= Work item =
Each record below should be repeated precisely as written.

[Opening Data extract section]

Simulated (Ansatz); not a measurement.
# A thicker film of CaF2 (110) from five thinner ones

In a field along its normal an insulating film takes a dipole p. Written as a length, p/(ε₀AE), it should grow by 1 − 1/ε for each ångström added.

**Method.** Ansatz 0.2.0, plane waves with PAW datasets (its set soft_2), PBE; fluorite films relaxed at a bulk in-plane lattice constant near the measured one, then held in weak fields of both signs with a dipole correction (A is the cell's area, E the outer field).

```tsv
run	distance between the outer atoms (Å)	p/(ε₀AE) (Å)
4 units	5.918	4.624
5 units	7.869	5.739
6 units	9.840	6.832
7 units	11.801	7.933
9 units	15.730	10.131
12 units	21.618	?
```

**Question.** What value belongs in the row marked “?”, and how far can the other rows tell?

[Closing Data extract section]

= Task output =
Simulated (Ansatz); not a measurement.
# A thicker film of CaF2 (110) from five thinner ones

In a field along its normal an insulating film takes a dipole p. Written as a length, p/(ε₀AE), it should grow by 1 − 1/ε for each ångström added.

**Method.** Ansatz 0.2.0, plane waves with PAW datasets (its set soft_2), PBE; fluorite films relaxed at a bulk in-plane lattice constant near the measured one, then held in weak fields of both signs with a dipole correction (A is the cell's area, E the outer field).

```tsv
run	distance between the outer atoms (Å)	p/(ε₀AE) (Å)
4 units	5.918	4.624
5 units	7.869	5.739
6 units	9.840	6.832
7 units	11.801	7.933
9 units	15.730	10.131
12 units	21.618	?
```

**Question.** What value belongs in the row marked “?”, and how far can the other rows tell?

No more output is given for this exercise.